### DATA SHOWN
* * * * * * * * *

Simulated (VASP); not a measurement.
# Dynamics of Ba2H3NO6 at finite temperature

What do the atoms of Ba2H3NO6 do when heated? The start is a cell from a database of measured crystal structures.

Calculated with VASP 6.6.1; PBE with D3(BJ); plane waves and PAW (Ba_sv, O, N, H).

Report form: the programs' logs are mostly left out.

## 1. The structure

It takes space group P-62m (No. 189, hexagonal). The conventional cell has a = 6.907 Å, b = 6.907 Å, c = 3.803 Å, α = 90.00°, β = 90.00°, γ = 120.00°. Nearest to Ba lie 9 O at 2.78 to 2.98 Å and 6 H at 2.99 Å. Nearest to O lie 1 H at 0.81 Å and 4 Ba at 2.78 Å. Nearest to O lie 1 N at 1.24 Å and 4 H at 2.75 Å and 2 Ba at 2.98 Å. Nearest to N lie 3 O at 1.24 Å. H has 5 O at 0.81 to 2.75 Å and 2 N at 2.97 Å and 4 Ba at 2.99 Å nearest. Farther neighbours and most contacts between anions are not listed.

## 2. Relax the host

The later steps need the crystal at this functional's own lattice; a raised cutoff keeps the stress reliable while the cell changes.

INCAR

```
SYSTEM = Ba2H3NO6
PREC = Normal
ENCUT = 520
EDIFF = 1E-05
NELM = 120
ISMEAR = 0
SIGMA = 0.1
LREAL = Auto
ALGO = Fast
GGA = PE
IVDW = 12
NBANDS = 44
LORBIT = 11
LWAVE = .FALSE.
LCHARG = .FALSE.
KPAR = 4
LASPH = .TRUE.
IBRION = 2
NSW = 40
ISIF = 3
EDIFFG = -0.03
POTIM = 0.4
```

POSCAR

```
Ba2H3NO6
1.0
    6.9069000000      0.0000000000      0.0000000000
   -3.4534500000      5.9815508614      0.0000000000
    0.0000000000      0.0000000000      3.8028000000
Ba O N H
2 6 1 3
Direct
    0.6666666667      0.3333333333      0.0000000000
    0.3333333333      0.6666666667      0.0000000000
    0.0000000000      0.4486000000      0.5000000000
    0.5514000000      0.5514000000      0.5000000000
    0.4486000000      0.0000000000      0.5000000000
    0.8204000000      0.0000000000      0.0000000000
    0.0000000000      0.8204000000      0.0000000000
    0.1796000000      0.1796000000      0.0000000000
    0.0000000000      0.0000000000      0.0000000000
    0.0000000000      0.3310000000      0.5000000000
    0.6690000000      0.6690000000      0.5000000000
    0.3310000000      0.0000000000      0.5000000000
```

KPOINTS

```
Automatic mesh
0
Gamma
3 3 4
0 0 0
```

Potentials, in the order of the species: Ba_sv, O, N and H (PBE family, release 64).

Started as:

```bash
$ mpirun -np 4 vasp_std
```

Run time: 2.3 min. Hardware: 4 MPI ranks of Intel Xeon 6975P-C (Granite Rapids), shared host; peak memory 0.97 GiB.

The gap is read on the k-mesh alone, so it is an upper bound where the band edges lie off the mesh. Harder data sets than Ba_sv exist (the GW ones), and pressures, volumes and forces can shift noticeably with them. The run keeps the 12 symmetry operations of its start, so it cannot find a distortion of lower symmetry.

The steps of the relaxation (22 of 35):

* * * * * * * * *

Of the lines above, output exactly those from the line bearing "Report form: the" through the line bearing "## 2. Relax the host", inclusive.

Report form: the programs' logs are mostly left out.

## 1. The structure

It takes space group P-62m (No. 189, hexagonal). The conventional cell has a = 6.907 Å, b = 6.907 Å, c = 3.803 Å, α = 90.00°, β = 90.00°, γ = 120.00°. Nearest to Ba lie 9 O at 2.78 to 2.98 Å and 6 H at 2.99 Å. Nearest to O lie 1 H at 0.81 Å and 4 Ba at 2.78 Å. Nearest to O lie 1 N at 1.24 Å and 4 H at 2.75 Å and 2 Ba at 2.98 Å. Nearest to N lie 3 O at 1.24 Å. H has 5 O at 0.81 to 2.75 Å and 2 N at 2.97 Å and 4 Ba at 2.99 Å nearest. Farther neighbours and most contacts between anions are not listed.

## 2. Relax the host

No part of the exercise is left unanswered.